BRIEF » Look below for the line that has "A run of VASP 6.6.1 is set up as follows.". Set down the lines from there through the line that has "(1) 0.069 eV/Å.", exactly as written.

********************

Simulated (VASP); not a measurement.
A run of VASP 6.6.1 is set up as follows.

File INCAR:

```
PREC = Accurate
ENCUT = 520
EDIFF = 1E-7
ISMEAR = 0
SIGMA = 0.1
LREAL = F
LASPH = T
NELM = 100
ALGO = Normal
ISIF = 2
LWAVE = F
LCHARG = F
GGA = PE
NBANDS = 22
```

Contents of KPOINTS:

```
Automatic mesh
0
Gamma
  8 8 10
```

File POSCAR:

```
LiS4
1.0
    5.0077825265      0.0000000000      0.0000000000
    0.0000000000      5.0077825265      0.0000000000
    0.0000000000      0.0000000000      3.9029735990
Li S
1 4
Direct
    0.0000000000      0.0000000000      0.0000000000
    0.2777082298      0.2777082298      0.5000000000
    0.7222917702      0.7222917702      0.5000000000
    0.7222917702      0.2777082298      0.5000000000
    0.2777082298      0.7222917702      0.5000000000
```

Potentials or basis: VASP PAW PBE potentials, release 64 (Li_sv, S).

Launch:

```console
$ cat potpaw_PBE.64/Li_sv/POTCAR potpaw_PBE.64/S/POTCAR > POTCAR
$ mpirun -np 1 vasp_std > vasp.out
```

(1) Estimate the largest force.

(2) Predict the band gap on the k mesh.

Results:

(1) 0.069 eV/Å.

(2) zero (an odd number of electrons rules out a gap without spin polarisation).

********************

TASK ANSWER »
A run of VASP 6.6.1 is set up as follows.

File INCAR:

```
PREC = Accurate
ENCUT = 520
EDIFF = 1E-7
ISMEAR = 0
SIGMA = 0.1
LREAL = F
LASPH = T
NELM = 100
ALGO = Normal
ISIF = 2
LWAVE = F
LCHARG = F
GGA = PE
NBANDS = 22
```

Contents of KPOINTS:

```
Automatic mesh
0
Gamma
  8 8 10
```

File POSCAR:

```
LiS4
1.0
    5.0077825265      0.0000000000      0.0000000000
    0.0000000000      5.0077825265      0.0000000000
    0.0000000000      0.0000000000      3.9029735990
Li S
1 4
Direct
    0.0000000000      0.0000000000      0.0000000000
    0.2777082298      0.2777082298      0.5000000000
    0.7222917702      0.7222917702      0.5000000000
    0.7222917702      0.2777082298      0.5000000000
    0.2777082298      0.7222917702      0.5000000000
```

Potentials or basis: VASP PAW PBE potentials, release 64 (Li_sv, S).

Launch:

```console
$ cat potpaw_PBE.64/Li_sv/POTCAR potpaw_PBE.64/S/POTCAR > POTCAR
$ mpirun -np 1 vasp_std > vasp.out
```

(1) Estimate the largest force.

(2) Predict the band gap on the k mesh.

Results:

(1) 0.069 eV/Å.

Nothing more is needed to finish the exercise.